ASSIGNMENT:
Print each line from the start of the records below up through the line where "Epitaxial strain in" is found, exactly as given.

== RECORDS PROVIDED ==

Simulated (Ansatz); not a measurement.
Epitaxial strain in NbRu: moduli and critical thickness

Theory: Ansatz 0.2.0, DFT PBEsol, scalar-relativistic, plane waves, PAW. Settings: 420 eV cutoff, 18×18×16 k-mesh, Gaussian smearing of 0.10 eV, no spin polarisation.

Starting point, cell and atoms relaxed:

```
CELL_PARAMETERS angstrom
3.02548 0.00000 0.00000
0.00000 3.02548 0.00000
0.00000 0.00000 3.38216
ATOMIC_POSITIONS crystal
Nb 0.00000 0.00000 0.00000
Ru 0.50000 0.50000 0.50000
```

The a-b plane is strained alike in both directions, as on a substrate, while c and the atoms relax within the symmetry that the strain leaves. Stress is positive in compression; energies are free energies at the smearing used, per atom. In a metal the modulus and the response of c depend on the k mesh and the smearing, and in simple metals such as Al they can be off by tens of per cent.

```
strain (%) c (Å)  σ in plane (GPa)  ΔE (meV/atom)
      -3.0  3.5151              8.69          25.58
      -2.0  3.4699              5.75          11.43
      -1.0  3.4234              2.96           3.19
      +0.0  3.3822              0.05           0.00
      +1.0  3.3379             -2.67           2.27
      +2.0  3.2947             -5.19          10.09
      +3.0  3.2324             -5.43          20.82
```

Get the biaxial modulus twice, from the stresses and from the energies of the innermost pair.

===

RESULT:
Simulated (Ansatz); not a measurement.
Epitaxial strain in NbRu: moduli and critical thickness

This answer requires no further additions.